» **Given entries**
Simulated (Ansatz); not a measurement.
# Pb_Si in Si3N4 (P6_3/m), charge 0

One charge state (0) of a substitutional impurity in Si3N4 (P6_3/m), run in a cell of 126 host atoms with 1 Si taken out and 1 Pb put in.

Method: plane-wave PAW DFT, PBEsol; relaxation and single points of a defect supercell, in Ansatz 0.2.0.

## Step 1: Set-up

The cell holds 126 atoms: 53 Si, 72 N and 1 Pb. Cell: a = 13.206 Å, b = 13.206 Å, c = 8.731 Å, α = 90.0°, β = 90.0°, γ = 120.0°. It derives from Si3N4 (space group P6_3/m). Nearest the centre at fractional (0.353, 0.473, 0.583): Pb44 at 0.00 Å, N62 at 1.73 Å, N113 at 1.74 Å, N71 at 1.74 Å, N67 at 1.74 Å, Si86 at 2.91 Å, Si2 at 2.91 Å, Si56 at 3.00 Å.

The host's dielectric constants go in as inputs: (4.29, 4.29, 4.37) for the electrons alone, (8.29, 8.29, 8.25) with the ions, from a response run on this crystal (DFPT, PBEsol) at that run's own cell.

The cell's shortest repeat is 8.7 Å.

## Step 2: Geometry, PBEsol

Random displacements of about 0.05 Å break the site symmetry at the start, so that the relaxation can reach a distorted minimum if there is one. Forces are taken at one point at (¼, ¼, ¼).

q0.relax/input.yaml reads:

» **Work order**
Every line above from the line with "## Step 1: Set-up" to the line with "The cell's shortest repeat is 8.7 Å.", both included, must be reproduced exactly, and no other line may appear.

» **Response box**
## Step 1: Set-up

The cell holds 126 atoms: 53 Si, 72 N and 1 Pb. Cell: a = 13.206 Å, b = 13.206 Å, c = 8.731 Å, α = 90.0°, β = 90.0°, γ = 120.0°. It derives from Si3N4 (space group P6_3/m). Nearest the centre at fractional (0.353, 0.473, 0.583): Pb44 at 0.00 Å, N62 at 1.73 Å, N113 at 1.74 Å, N71 at 1.74 Å, N67 at 1.74 Å, Si86 at 2.91 Å, Si2 at 2.91 Å, Si56 at 3.00 Å.

The host's dielectric constants go in as inputs: (4.29, 4.29, 4.37) for the electrons alone, (8.29, 8.29, 8.25) with the ions, from a response run on this crystal (DFPT, PBEsol) at that run's own cell.

The cell's shortest repeat is 8.7 Å.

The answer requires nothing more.